──────── Supplied information ────────

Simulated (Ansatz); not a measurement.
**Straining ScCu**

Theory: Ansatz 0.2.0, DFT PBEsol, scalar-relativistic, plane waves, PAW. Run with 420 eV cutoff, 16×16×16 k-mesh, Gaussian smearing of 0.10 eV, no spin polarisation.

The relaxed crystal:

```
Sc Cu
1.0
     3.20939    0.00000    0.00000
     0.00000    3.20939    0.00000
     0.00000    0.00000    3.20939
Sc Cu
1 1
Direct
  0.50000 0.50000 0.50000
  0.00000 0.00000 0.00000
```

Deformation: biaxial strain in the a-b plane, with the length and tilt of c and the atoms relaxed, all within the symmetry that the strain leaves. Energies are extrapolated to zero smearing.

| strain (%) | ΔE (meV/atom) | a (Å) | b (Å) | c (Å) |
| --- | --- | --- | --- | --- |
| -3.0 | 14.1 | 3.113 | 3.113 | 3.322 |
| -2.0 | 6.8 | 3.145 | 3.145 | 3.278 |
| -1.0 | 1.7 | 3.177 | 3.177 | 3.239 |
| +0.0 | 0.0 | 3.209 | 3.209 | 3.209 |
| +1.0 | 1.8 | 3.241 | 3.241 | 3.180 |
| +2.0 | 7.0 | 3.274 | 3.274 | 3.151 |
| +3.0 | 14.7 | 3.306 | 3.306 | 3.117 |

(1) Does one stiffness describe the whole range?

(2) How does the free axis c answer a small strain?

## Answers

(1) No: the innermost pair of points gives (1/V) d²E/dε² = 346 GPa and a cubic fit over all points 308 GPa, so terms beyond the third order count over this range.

────────

### Work item
Begin with the first line of the data above and, please, print each line exactly until you have printed the line containing "(1) Does one"; print nothing else.

### Answer box
Simulated (Ansatz); not a measurement.
**Straining ScCu**

Theory: Ansatz 0.2.0, DFT PBEsol, scalar-relativistic, plane waves, PAW. Run with 420 eV cutoff, 16×16×16 k-mesh, Gaussian smearing of 0.10 eV, no spin polarisation.

The relaxed crystal:

```
Sc Cu
1.0
     3.20939    0.00000    0.00000
     0.00000    3.20939    0.00000
     0.00000    0.00000    3.20939
Sc Cu
1 1
Direct
  0.50000 0.50000 0.50000
  0.00000 0.00000 0.00000
```

Deformation: biaxial strain in the a-b plane, with the length and tilt of c and the atoms relaxed, all within the symmetry that the strain leaves. Energies are extrapolated to zero smearing.

| strain (%) | ΔE (meV/atom) | a (Å) | b (Å) | c (Å) |
| --- | --- | --- | --- | --- |
| -3.0 | 14.1 | 3.113 | 3.113 | 3.322 |
| -2.0 | 6.8 | 3.145 | 3.145 | 3.278 |
| -1.0 | 1.7 | 3.177 | 3.177 | 3.239 |
| +0.0 | 0.0 | 3.209 | 3.209 | 3.209 |
| +1.0 | 1.8 | 3.241 | 3.241 | 3.180 |
| +2.0 | 7.0 | 3.274 | 3.274 | 3.151 |
| +3.0 | 14.7 | 3.306 | 3.306 | 3.117 |

(1) Does one stiffness describe the whole range?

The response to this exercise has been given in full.